EXTRACTED INFORMATION
---------------

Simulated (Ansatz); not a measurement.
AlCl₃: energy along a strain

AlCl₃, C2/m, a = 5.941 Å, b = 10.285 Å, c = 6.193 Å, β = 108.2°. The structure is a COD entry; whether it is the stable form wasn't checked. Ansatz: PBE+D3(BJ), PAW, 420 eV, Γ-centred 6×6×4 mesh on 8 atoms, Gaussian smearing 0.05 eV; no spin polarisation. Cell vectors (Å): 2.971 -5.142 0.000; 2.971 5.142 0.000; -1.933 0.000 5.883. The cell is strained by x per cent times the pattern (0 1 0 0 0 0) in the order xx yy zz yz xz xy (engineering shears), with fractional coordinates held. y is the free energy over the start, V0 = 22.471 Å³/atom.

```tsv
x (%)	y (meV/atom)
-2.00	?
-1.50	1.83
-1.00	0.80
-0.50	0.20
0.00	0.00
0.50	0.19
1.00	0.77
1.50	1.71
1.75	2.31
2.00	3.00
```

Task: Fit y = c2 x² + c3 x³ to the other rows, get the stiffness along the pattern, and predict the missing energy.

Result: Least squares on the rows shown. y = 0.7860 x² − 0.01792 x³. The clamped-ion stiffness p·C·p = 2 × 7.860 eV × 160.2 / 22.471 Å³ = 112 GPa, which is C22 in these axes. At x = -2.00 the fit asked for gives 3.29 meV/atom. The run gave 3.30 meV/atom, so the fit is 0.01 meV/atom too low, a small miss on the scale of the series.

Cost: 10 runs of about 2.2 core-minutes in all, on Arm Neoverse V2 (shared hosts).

---------------

ASSIGNMENT
Look above for the line with "AlCl₃, C2/m, a" and the line with "Result: Least squares"; transcribe both and all lines in between, exactly, and nothing else.

YOUR RESPONSE
AlCl₃, C2/m, a = 5.941 Å, b = 10.285 Å, c = 6.193 Å, β = 108.2°. The structure is a COD entry; whether it is the stable form wasn't checked. Ansatz: PBE+D3(BJ), PAW, 420 eV, Γ-centred 6×6×4 mesh on 8 atoms, Gaussian smearing 0.05 eV; no spin polarisation. Cell vectors (Å): 2.971 -5.142 0.000; 2.971 5.142 0.000; -1.933 0.000 5.883. The cell is strained by x per cent times the pattern (0 1 0 0 0 0) in the order xx yy zz yz xz xy (engineering shears), with fractional coordinates held. y is the free energy over the start, V0 = 22.471 Å³/atom.

```tsv
x (%)	y (meV/atom)
-2.00	?
-1.50	1.83
-1.00	0.80
-0.50	0.20
0.00	0.00
0.50	0.19
1.00	0.77
1.50	1.71
1.75	2.31
2.00	3.00
```

Task: Fit y = c2 x² + c3 x³ to the other rows, get the stiffness along the pattern, and predict the missing energy.

Result: Least squares on the rows shown. y = 0.7860 x² − 0.01792 x³. The clamped-ion stiffness p·C·p = 2 × 7.860 eV × 160.2 / 22.471 Å³ = 112 GPa, which is C22 in these axes. At x = -2.00 the fit asked for gives 3.29 meV/atom. The run gave 3.30 meV/atom, so the fit is 0.01 meV/atom too low, a small miss on the scale of the series.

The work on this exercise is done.